**REQUIREMENT**:
Starting at the top line, return each entry word for word.

BEGIN PROVIDED RECORDS
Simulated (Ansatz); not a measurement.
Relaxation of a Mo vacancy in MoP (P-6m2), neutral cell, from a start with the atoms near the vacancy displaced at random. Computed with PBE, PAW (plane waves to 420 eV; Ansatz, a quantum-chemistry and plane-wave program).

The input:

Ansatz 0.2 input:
END PROVIDED RECORDS

**RESPONSE AREA**:
Simulated (Ansatz); not a measurement.
Relaxation of a Mo vacancy in MoP (P-6m2), neutral cell, from a start with the atoms near the vacancy displaced at random. Computed with PBE, PAW (plane waves to 420 eV; Ansatz, a quantum-chemistry and plane-wave program).

The input:

Ansatz 0.2 input:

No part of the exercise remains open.